__________

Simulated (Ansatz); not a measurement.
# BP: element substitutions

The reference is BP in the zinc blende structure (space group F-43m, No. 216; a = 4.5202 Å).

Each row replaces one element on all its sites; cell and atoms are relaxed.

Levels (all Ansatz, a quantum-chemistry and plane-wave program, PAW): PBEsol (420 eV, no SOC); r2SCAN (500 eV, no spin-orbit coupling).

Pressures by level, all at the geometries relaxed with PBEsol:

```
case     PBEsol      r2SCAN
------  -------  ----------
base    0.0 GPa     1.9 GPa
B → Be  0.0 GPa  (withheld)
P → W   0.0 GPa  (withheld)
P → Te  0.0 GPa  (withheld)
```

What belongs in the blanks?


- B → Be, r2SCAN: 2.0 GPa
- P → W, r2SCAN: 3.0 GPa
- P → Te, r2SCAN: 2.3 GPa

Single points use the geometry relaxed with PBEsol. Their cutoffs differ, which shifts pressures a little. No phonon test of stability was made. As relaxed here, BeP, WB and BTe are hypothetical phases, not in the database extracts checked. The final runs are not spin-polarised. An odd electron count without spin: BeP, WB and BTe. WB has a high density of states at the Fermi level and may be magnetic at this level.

__________

ASSIGNMENT -> Reproduce verbatim the lines above, from the line with "Pressures by level, all" through the line with "- P → Te, r2SCAN: 2.3 GPa".

PROBLEM SOLUTION ->
Pressures by level, all at the geometries relaxed with PBEsol:

```
case     PBEsol      r2SCAN
------  -------  ----------
base    0.0 GPa     1.9 GPa
B → Be  0.0 GPa  (withheld)
P → W   0.0 GPa  (withheld)
P → Te  0.0 GPa  (withheld)
```

What belongs in the blanks?


- B → Be, r2SCAN: 2.0 GPa
- P → W, r2SCAN: 3.0 GPa
- P → Te, r2SCAN: 2.3 GPa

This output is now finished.